RECORD SET
= = =

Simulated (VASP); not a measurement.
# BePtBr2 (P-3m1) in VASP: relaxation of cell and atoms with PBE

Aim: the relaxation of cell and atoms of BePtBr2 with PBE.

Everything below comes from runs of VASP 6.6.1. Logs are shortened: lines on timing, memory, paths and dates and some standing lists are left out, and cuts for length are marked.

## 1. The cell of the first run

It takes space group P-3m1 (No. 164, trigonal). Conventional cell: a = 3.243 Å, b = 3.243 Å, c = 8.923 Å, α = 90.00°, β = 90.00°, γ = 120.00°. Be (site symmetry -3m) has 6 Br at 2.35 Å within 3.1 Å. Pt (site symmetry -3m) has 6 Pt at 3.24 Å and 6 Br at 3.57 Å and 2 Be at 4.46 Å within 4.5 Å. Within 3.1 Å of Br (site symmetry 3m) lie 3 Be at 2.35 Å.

= = =

EXERCISE
The task calls for every line of the material to be reproduced precisely.

TASK RESPONSE
Simulated (VASP); not a measurement.
# BePtBr2 (P-3m1) in VASP: relaxation of cell and atoms with PBE

Aim: the relaxation of cell and atoms of BePtBr2 with PBE.

Everything below comes from runs of VASP 6.6.1. Logs are shortened: lines on timing, memory, paths and dates and some standing lists are left out, and cuts for length are marked.

## 1. The cell of the first run

It takes space group P-3m1 (No. 164, trigonal). Conventional cell: a = 3.243 Å, b = 3.243 Å, c = 8.923 Å, α = 90.00°, β = 90.00°, γ = 120.00°. Be (site symmetry -3m) has 6 Br at 2.35 Å within 3.1 Å. Pt (site symmetry -3m) has 6 Pt at 3.24 Å and 6 Br at 3.57 Å and 2 Be at 4.46 Å within 4.5 Å. Within 3.1 Å of Br (site symmetry 3m) lie 3 Be at 2.35 Å.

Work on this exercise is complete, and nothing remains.